═══
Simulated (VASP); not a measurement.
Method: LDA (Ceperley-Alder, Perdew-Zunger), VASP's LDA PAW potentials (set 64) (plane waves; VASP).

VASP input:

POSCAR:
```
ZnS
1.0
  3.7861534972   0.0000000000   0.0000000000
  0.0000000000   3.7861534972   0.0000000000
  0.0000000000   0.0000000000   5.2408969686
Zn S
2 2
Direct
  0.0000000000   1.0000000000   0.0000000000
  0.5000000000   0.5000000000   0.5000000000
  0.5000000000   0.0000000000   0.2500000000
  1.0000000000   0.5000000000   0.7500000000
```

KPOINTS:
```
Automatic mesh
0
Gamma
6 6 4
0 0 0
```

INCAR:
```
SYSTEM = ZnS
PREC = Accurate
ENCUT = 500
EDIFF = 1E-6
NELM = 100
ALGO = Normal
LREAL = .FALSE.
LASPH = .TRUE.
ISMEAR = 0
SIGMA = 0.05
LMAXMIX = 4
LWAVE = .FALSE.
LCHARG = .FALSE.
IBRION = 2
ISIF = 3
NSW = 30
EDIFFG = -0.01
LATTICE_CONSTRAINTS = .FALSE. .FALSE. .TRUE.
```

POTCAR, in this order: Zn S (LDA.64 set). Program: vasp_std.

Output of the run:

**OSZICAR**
═══

#### ASSIGNMENT:
Extract, please, the lines from the start of the entries above through the one with "Output of the", both included, reproducing each exactly and adding nothing.

#### WORKED SOLUTION:
Simulated (VASP); not a measurement.
Method: LDA (Ceperley-Alder, Perdew-Zunger), VASP's LDA PAW potentials (set 64) (plane waves; VASP).

VASP input:

POSCAR:
```
ZnS
1.0
  3.7861534972   0.0000000000   0.0000000000
  0.0000000000   3.7861534972   0.0000000000
  0.0000000000   0.0000000000   5.2408969686
Zn S
2 2
Direct
  0.0000000000   1.0000000000   0.0000000000
  0.5000000000   0.5000000000   0.5000000000
  0.5000000000   0.0000000000   0.2500000000
  1.0000000000   0.5000000000   0.7500000000
```

KPOINTS:
```
Automatic mesh
0
Gamma
6 6 4
0 0 0
```

INCAR:
```
SYSTEM = ZnS
PREC = Accurate
ENCUT = 500
EDIFF = 1E-6
NELM = 100
ALGO = Normal
LREAL = .FALSE.
LASPH = .TRUE.
ISMEAR = 0
SIGMA = 0.05
LMAXMIX = 4
LWAVE = .FALSE.
LCHARG = .FALSE.
IBRION = 2
ISIF = 3
NSW = 30
EDIFFG = -0.01
LATTICE_CONSTRAINTS = .FALSE. .FALSE. .TRUE.
```

POTCAR, in this order: Zn S (LDA.64 set). Program: vasp_std.

Output of the run:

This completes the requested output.